Extracted data
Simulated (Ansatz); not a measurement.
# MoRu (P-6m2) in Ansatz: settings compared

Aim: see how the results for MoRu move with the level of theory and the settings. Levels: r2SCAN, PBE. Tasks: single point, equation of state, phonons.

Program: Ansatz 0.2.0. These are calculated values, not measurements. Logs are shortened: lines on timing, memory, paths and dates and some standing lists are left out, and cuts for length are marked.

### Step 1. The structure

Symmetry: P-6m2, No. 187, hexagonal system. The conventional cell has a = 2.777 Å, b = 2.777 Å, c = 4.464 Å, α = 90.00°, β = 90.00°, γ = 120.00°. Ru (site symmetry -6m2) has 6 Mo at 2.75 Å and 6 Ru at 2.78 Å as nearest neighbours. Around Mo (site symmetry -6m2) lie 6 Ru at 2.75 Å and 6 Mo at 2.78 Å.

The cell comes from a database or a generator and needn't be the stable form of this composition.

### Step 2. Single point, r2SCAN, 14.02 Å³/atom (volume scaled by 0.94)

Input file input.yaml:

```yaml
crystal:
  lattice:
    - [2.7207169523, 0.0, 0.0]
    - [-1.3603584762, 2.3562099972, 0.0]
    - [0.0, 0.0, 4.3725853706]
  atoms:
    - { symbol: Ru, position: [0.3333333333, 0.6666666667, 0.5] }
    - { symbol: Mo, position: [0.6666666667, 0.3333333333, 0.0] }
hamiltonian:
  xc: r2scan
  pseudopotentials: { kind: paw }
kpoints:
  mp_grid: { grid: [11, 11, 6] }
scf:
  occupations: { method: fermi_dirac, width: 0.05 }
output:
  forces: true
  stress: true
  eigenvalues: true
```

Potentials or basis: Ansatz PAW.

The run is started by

Work item
Please return exactly the lines from the opening line of the data above through the line with "Potentials or basis: Ansatz PAW.", both included and nothing else.

Solution
Simulated (Ansatz); not a measurement.
# MoRu (P-6m2) in Ansatz: settings compared

Aim: see how the results for MoRu move with the level of theory and the settings. Levels: r2SCAN, PBE. Tasks: single point, equation of state, phonons.

Program: Ansatz 0.2.0. These are calculated values, not measurements. Logs are shortened: lines on timing, memory, paths and dates and some standing lists are left out, and cuts for length are marked.

### Step 1. The structure

Symmetry: P-6m2, No. 187, hexagonal system. The conventional cell has a = 2.777 Å, b = 2.777 Å, c = 4.464 Å, α = 90.00°, β = 90.00°, γ = 120.00°. Ru (site symmetry -6m2) has 6 Mo at 2.75 Å and 6 Ru at 2.78 Å as nearest neighbours. Around Mo (site symmetry -6m2) lie 6 Ru at 2.75 Å and 6 Mo at 2.78 Å.

The cell comes from a database or a generator and needn't be the stable form of this composition.

### Step 2. Single point, r2SCAN, 14.02 Å³/atom (volume scaled by 0.94)

Input file input.yaml:

```yaml
crystal:
  lattice:
    - [2.7207169523, 0.0, 0.0]
    - [-1.3603584762, 2.3562099972, 0.0]
    - [0.0, 0.0, 4.3725853706]
  atoms:
    - { symbol: Ru, position: [0.3333333333, 0.6666666667, 0.5] }
    - { symbol: Mo, position: [0.6666666667, 0.3333333333, 0.0] }
hamiltonian:
  xc: r2scan
  pseudopotentials: { kind: paw }
kpoints:
  mp_grid: { grid: [11, 11, 6] }
scf:
  occupations: { method: fermi_dirac, width: 0.05 }
output:
  forces: true
  stress: true
  eigenvalues: true
```

Potentials or basis: Ansatz PAW.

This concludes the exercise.